Records shown >>
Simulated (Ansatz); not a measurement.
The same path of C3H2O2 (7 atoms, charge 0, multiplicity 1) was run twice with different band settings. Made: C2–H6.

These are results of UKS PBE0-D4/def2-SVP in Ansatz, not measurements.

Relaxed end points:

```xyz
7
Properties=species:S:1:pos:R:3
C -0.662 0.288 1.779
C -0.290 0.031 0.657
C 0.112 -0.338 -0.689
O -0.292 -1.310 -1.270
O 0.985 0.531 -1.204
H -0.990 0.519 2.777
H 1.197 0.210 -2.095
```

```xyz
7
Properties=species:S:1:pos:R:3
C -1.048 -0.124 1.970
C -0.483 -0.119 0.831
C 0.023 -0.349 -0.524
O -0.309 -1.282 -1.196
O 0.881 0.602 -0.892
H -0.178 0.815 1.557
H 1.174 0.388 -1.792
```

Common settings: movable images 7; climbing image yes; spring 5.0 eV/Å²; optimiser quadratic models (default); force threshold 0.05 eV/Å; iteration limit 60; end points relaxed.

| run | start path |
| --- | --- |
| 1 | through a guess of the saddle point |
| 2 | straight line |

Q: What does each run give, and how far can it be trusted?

Work instruction >> Each line from the beginning of the entries to the line with "straight line |" must be repeated exactly, with both end lines kept and no other lines given.

Exercise result >>
Simulated (Ansatz); not a measurement.
The same path of C3H2O2 (7 atoms, charge 0, multiplicity 1) was run twice with different band settings. Made: C2–H6.

These are results of UKS PBE0-D4/def2-SVP in Ansatz, not measurements.

Relaxed end points:

```xyz
7
Properties=species:S:1:pos:R:3
C -0.662 0.288 1.779
C -0.290 0.031 0.657
C 0.112 -0.338 -0.689
O -0.292 -1.310 -1.270
O 0.985 0.531 -1.204
H -0.990 0.519 2.777
H 1.197 0.210 -2.095
```

```xyz
7
Properties=species:S:1:pos:R:3
C -1.048 -0.124 1.970
C -0.483 -0.119 0.831
C 0.023 -0.349 -0.524
O -0.309 -1.282 -1.196
O 0.881 0.602 -0.892
H -0.178 0.815 1.557
H 1.174 0.388 -1.792
```

Common settings: movable images 7; climbing image yes; spring 5.0 eV/Å²; optimiser quadratic models (default); force threshold 0.05 eV/Å; iteration limit 60; end points relaxed.

| run | start path |
| --- | --- |
| 1 | through a guess of the saddle point |
| 2 | straight line |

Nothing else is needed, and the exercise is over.